═══ Provided material

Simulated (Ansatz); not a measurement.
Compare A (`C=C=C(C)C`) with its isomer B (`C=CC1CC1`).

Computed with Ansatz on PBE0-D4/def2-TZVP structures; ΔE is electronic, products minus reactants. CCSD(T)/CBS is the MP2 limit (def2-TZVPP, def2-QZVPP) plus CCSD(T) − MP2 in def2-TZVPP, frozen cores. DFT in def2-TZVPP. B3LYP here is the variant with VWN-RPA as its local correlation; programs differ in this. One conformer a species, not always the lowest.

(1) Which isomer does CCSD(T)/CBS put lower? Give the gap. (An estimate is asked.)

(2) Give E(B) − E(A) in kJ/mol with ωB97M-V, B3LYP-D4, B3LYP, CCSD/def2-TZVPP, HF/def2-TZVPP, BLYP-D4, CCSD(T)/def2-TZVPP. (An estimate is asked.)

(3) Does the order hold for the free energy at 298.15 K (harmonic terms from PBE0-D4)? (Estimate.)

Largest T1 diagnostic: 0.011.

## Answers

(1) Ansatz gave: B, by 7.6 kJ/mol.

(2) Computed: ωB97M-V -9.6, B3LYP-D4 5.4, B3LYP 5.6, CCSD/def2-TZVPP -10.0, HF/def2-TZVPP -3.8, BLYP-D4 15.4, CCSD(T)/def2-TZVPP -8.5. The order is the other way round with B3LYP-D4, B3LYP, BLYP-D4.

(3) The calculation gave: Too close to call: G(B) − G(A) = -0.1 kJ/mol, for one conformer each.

══════

Requirement: From the start of the data to the line that holds "(2) Computed: ωB97M-V", retype each line exactly, with both ends included.

Answer section:
Simulated (Ansatz); not a measurement.
Compare A (`C=C=C(C)C`) with its isomer B (`C=CC1CC1`).

Computed with Ansatz on PBE0-D4/def2-TZVP structures; ΔE is electronic, products minus reactants. CCSD(T)/CBS is the MP2 limit (def2-TZVPP, def2-QZVPP) plus CCSD(T) − MP2 in def2-TZVPP, frozen cores. DFT in def2-TZVPP. B3LYP here is the variant with VWN-RPA as its local correlation; programs differ in this. One conformer a species, not always the lowest.

(1) Which isomer does CCSD(T)/CBS put lower? Give the gap. (An estimate is asked.)

(2) Give E(B) − E(A) in kJ/mol with ωB97M-V, B3LYP-D4, B3LYP, CCSD/def2-TZVPP, HF/def2-TZVPP, BLYP-D4, CCSD(T)/def2-TZVPP. (An estimate is asked.)

(3) Does the order hold for the free energy at 298.15 K (harmonic terms from PBE0-D4)? (Estimate.)

Largest T1 diagnostic: 0.011.

## Answers

(1) Ansatz gave: B, by 7.6 kJ/mol.

(2) Computed: ωB97M-V -9.6, B3LYP-D4 5.4, B3LYP 5.6, CCSD/def2-TZVPP -10.0, HF/def2-TZVPP -3.8, BLYP-D4 15.4, CCSD(T)/def2-TZVPP -8.5. The order is the other way round with B3LYP-D4, B3LYP, BLYP-D4.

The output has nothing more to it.